★ ★ ★ ★ ★ ★ ★
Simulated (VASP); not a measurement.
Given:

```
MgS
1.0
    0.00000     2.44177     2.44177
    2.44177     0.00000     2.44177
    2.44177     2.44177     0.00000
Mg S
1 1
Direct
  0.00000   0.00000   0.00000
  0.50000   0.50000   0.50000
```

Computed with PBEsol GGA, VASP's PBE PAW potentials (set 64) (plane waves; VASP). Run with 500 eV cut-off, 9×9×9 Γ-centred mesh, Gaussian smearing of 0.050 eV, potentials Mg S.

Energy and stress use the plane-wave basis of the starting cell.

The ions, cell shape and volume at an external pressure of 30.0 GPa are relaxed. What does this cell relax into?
★ ★ ★ ★ ★ ★ ★

**Work instruction:** Would you please repeat all the entries exactly as written?

**Response:**
Simulated (VASP); not a measurement.
Given:

```
MgS
1.0
    0.00000     2.44177     2.44177
    2.44177     0.00000     2.44177
    2.44177     2.44177     0.00000
Mg S
1 1
Direct
  0.00000   0.00000   0.00000
  0.50000   0.50000   0.50000
```

Computed with PBEsol GGA, VASP's PBE PAW potentials (set 64) (plane waves; VASP). Run with 500 eV cut-off, 9×9×9 Γ-centred mesh, Gaussian smearing of 0.050 eV, potentials Mg S.

Energy and stress use the plane-wave basis of the starting cell.

The ions, cell shape and volume at an external pressure of 30.0 GPa are relaxed. What does this cell relax into?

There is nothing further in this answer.